*** DATASET ***
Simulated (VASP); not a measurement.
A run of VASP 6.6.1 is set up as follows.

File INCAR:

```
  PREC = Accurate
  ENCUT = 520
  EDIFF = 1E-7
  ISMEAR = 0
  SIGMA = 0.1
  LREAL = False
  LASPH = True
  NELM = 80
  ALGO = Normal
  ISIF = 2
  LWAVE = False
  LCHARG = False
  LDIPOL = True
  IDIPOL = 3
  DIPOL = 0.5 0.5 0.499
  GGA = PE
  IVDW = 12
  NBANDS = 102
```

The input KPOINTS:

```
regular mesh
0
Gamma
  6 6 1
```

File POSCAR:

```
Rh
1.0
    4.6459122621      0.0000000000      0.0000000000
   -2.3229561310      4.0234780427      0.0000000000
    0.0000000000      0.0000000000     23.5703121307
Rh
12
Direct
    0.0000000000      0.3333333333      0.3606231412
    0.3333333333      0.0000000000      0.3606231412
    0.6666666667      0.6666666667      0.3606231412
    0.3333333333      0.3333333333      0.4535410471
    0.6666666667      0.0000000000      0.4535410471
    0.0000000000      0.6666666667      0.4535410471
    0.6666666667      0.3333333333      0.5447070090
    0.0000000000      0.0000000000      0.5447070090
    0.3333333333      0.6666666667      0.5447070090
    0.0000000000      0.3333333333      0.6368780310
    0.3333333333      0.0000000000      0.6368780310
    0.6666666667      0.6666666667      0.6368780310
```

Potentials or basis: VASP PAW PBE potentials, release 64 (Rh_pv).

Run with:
*** End of DATASET ***

[EXERCISE]
Having read the entries, repeat them all exactly.

[YOUR RESPONSE]
Simulated (VASP); not a measurement.
A run of VASP 6.6.1 is set up as follows.

File INCAR:

```
  PREC = Accurate
  ENCUT = 520
  EDIFF = 1E-7
  ISMEAR = 0
  SIGMA = 0.1
  LREAL = False
  LASPH = True
  NELM = 80
  ALGO = Normal
  ISIF = 2
  LWAVE = False
  LCHARG = False
  LDIPOL = True
  IDIPOL = 3
  DIPOL = 0.5 0.5 0.499
  GGA = PE
  IVDW = 12
  NBANDS = 102
```

The input KPOINTS:

```
regular mesh
0
Gamma
  6 6 1
```

File POSCAR:

```
Rh
1.0
    4.6459122621      0.0000000000      0.0000000000
   -2.3229561310      4.0234780427      0.0000000000
    0.0000000000      0.0000000000     23.5703121307
Rh
12
Direct
    0.0000000000      0.3333333333      0.3606231412
    0.3333333333      0.0000000000      0.3606231412
    0.6666666667      0.6666666667      0.3606231412
    0.3333333333      0.3333333333      0.4535410471
    0.6666666667      0.0000000000      0.4535410471
    0.0000000000      0.6666666667      0.4535410471
    0.6666666667      0.3333333333      0.5447070090
    0.0000000000      0.0000000000      0.5447070090
    0.3333333333      0.6666666667      0.5447070090
    0.0000000000      0.3333333333      0.6368780310
    0.3333333333      0.0000000000      0.6368780310
    0.6666666667      0.6666666667      0.6368780310
```

Potentials or basis: VASP PAW PBE potentials, release 64 (Rh_pv).

Run with:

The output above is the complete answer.